Please print all of the entries, matching them exactly.

Record extracts:
= Beginning of Section =

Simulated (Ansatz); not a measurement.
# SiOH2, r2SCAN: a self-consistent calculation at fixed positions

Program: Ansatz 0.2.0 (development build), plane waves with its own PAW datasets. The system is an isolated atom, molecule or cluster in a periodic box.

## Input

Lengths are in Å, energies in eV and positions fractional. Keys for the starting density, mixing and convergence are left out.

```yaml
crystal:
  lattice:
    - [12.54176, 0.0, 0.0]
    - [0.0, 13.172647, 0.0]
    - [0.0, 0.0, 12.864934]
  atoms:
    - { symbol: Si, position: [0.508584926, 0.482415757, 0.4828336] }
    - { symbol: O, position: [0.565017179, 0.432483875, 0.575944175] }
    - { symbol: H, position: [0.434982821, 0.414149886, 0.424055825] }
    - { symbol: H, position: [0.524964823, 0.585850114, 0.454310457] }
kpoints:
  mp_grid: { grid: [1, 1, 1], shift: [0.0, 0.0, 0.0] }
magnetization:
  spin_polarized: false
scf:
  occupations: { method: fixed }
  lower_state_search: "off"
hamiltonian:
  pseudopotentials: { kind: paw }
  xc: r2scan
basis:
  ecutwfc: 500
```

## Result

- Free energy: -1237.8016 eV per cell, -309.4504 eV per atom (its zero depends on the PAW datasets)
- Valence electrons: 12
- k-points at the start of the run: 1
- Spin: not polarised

= End of Section =

Answer area:
Simulated (Ansatz); not a measurement.
# SiOH2, r2SCAN: a self-consistent calculation at fixed positions

Program: Ansatz 0.2.0 (development build), plane waves with its own PAW datasets. The system is an isolated atom, molecule or cluster in a periodic box.

## Input

Lengths are in Å, energies in eV and positions fractional. Keys for the starting density, mixing and convergence are left out.

```yaml
crystal:
  lattice:
    - [12.54176, 0.0, 0.0]
    - [0.0, 13.172647, 0.0]
    - [0.0, 0.0, 12.864934]
  atoms:
    - { symbol: Si, position: [0.508584926, 0.482415757, 0.4828336] }
    - { symbol: O, position: [0.565017179, 0.432483875, 0.575944175] }
    - { symbol: H, position: [0.434982821, 0.414149886, 0.424055825] }
    - { symbol: H, position: [0.524964823, 0.585850114, 0.454310457] }
kpoints:
  mp_grid: { grid: [1, 1, 1], shift: [0.0, 0.0, 0.0] }
magnetization:
  spin_polarized: false
scf:
  occupations: { method: fixed }
  lower_state_search: "off"
hamiltonian:
  pseudopotentials: { kind: paw }
  xc: r2scan
basis:
  ecutwfc: 500
```

## Result

- Free energy: -1237.8016 eV per cell, -309.4504 eV per atom (its zero depends on the PAW datasets)
- Valence electrons: 12
- k-points at the start of the run: 1
- Spin: not polarised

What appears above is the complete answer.